# [Material shown]
——————————

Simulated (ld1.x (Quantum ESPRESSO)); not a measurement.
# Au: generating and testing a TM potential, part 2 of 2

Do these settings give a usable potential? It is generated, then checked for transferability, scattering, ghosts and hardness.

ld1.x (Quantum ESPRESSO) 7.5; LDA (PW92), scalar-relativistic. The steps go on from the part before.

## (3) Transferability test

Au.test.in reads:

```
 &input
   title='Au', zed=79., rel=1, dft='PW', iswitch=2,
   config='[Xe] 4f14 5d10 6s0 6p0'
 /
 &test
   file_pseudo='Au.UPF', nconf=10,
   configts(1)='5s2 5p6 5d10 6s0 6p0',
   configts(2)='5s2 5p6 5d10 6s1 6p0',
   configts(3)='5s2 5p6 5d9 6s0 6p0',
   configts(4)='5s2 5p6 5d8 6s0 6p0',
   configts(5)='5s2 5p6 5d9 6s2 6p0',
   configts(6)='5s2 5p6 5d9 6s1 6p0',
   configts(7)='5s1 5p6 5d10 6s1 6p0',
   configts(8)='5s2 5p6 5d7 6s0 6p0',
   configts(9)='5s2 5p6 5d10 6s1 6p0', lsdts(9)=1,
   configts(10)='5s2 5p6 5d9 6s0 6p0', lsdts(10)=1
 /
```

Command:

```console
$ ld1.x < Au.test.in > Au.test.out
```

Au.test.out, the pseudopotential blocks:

——————————

Restate all of the material, keeping every word intact.

# [Task answer]
Simulated (ld1.x (Quantum ESPRESSO)); not a measurement.
# Au: generating and testing a TM potential, part 2 of 2

Do these settings give a usable potential? It is generated, then checked for transferability, scattering, ghosts and hardness.

ld1.x (Quantum ESPRESSO) 7.5; LDA (PW92), scalar-relativistic. The steps go on from the part before.

## (3) Transferability test

Au.test.in reads:

```
 &input
   title='Au', zed=79., rel=1, dft='PW', iswitch=2,
   config='[Xe] 4f14 5d10 6s0 6p0'
 /
 &test
   file_pseudo='Au.UPF', nconf=10,
   configts(1)='5s2 5p6 5d10 6s0 6p0',
   configts(2)='5s2 5p6 5d10 6s1 6p0',
   configts(3)='5s2 5p6 5d9 6s0 6p0',
   configts(4)='5s2 5p6 5d8 6s0 6p0',
   configts(5)='5s2 5p6 5d9 6s2 6p0',
   configts(6)='5s2 5p6 5d9 6s1 6p0',
   configts(7)='5s1 5p6 5d10 6s1 6p0',
   configts(8)='5s2 5p6 5d7 6s0 6p0',
   configts(9)='5s2 5p6 5d10 6s1 6p0', lsdts(9)=1,
   configts(10)='5s2 5p6 5d9 6s0 6p0', lsdts(10)=1
 /
```

Command:

```console
$ ld1.x < Au.test.in > Au.test.out
```

Au.test.out, the pseudopotential blocks:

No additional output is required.